Task item:
Please quote exactly the lines below from the line containing "CC[C@H](C)[P-]C | 10.0 |" to the line containing "CCC[P-]CC | 11.2 |", both lines included, and nothing else.

Input data:
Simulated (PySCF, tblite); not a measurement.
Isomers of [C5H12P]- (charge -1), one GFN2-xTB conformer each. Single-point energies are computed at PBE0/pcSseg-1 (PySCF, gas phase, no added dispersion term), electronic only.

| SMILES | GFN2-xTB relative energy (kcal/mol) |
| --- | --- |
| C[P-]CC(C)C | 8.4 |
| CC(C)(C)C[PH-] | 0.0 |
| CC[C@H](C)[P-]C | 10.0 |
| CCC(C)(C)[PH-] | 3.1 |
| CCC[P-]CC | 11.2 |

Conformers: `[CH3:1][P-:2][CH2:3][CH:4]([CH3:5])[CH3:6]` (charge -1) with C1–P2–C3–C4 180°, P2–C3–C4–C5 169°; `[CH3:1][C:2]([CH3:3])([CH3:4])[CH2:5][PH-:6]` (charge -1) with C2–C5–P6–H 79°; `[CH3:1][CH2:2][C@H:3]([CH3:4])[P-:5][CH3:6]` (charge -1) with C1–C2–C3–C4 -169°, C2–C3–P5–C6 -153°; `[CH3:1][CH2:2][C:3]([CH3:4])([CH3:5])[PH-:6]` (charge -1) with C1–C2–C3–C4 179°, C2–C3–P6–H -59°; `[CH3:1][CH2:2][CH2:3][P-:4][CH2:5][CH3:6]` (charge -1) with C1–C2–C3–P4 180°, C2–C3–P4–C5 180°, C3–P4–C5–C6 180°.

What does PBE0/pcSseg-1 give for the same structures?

Answer area:
| CC[C@H](C)[P-]C | 10.0 |
| CCC(C)(C)[PH-] | 3.1 |
| CCC[P-]CC | 11.2 |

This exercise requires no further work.